- **Requirement**:
Quote every line from the top of the listing down to and including the line that contains "9.63 g/cm³ |".

- **Raw data**:
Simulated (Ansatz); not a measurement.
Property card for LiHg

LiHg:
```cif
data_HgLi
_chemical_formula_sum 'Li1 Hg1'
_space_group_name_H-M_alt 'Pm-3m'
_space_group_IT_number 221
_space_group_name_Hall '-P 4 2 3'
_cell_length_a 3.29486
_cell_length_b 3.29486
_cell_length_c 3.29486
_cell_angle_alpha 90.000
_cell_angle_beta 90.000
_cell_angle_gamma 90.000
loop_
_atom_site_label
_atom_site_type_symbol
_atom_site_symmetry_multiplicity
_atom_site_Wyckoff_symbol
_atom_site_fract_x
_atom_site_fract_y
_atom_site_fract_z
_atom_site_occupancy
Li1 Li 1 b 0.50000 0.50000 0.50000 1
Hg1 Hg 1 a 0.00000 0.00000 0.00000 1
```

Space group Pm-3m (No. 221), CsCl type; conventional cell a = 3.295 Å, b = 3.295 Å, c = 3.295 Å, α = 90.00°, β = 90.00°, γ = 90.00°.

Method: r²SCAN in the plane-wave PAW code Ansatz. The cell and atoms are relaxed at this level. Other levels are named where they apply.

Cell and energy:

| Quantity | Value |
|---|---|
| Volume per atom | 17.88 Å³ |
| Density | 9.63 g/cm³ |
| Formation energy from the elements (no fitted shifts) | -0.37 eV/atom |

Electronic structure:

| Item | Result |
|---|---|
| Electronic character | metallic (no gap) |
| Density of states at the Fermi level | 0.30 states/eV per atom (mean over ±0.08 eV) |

- **Task output**:
Simulated (Ansatz); not a measurement.
Property card for LiHg

LiHg:
```cif
data_HgLi
_chemical_formula_sum 'Li1 Hg1'
_space_group_name_H-M_alt 'Pm-3m'
_space_group_IT_number 221
_space_group_name_Hall '-P 4 2 3'
_cell_length_a 3.29486
_cell_length_b 3.29486
_cell_length_c 3.29486
_cell_angle_alpha 90.000
_cell_angle_beta 90.000
_cell_angle_gamma 90.000
loop_
_atom_site_label
_atom_site_type_symbol
_atom_site_symmetry_multiplicity
_atom_site_Wyckoff_symbol
_atom_site_fract_x
_atom_site_fract_y
_atom_site_fract_z
_atom_site_occupancy
Li1 Li 1 b 0.50000 0.50000 0.50000 1
Hg1 Hg 1 a 0.00000 0.00000 0.00000 1
```

Space group Pm-3m (No. 221), CsCl type; conventional cell a = 3.295 Å, b = 3.295 Å, c = 3.295 Å, α = 90.00°, β = 90.00°, γ = 90.00°.

Method: r²SCAN in the plane-wave PAW code Ansatz. The cell and atoms are relaxed at this level. Other levels are named where they apply.

Cell and energy:

| Quantity | Value |
|---|---|
| Volume per atom | 17.88 Å³ |
| Density | 9.63 g/cm³ |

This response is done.